==== Information given ====
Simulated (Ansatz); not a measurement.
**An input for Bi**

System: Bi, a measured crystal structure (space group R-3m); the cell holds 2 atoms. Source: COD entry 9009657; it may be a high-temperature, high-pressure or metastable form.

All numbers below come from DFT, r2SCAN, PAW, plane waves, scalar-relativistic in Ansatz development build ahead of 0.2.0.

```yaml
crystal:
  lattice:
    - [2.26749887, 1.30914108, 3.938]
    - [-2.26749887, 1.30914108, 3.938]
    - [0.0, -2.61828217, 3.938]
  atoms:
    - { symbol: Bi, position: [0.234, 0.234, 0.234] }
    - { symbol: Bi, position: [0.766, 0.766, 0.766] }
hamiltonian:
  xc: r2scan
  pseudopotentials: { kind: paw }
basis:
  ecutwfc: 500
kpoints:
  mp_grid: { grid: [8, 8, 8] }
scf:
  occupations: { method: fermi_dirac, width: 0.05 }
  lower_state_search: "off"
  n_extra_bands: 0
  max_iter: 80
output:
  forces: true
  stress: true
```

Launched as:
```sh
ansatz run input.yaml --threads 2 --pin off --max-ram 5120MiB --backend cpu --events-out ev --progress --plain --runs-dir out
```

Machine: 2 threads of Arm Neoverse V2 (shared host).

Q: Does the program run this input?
====

Task item
Reproduce every entry above so that each one matches its source exactly.

Your response
Simulated (Ansatz); not a measurement.
**An input for Bi**

System: Bi, a measured crystal structure (space group R-3m); the cell holds 2 atoms. Source: COD entry 9009657; it may be a high-temperature, high-pressure or metastable form.

All numbers below come from DFT, r2SCAN, PAW, plane waves, scalar-relativistic in Ansatz development build ahead of 0.2.0.

```yaml
crystal:
  lattice:
    - [2.26749887, 1.30914108, 3.938]
    - [-2.26749887, 1.30914108, 3.938]
    - [0.0, -2.61828217, 3.938]
  atoms:
    - { symbol: Bi, position: [0.234, 0.234, 0.234] }
    - { symbol: Bi, position: [0.766, 0.766, 0.766] }
hamiltonian:
  xc: r2scan
  pseudopotentials: { kind: paw }
basis:
  ecutwfc: 500
kpoints:
  mp_grid: { grid: [8, 8, 8] }
scf:
  occupations: { method: fermi_dirac, width: 0.05 }
  lower_state_search: "off"
  n_extra_bands: 0
  max_iter: 80
output:
  forces: true
  stress: true
```

Launched as:
```sh
ansatz run input.yaml --threads 2 --pin off --max-ram 5120MiB --backend cpu --events-out ev --progress --plain --runs-dir out
```

Machine: 2 threads of Arm Neoverse V2 (shared host).

Q: Does the program run this input?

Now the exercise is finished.